::::

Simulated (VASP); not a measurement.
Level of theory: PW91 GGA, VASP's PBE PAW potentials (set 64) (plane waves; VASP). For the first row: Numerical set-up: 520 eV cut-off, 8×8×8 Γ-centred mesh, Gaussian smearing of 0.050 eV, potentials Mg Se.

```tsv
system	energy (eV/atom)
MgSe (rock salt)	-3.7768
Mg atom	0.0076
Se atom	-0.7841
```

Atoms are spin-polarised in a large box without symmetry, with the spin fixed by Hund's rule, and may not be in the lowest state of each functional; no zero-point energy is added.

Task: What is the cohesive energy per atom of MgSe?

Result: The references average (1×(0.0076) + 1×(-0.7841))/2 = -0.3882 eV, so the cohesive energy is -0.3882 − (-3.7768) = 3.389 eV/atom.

::::

* **ACTIVITY**
Please output an exact copy of the lines above, from the opening line of the data down to the line that contains "Task: What is".

* **EXERCISE RESULT**
Simulated (VASP); not a measurement.
Level of theory: PW91 GGA, VASP's PBE PAW potentials (set 64) (plane waves; VASP). For the first row: Numerical set-up: 520 eV cut-off, 8×8×8 Γ-centred mesh, Gaussian smearing of 0.050 eV, potentials Mg Se.

```tsv
system	energy (eV/atom)
MgSe (rock salt)	-3.7768
Mg atom	0.0076
Se atom	-0.7841
```

Atoms are spin-polarised in a large box without symmetry, with the spin fixed by Hund's rule, and may not be in the lowest state of each functional; no zero-point energy is added.

Task: What is the cohesive energy per atom of MgSe?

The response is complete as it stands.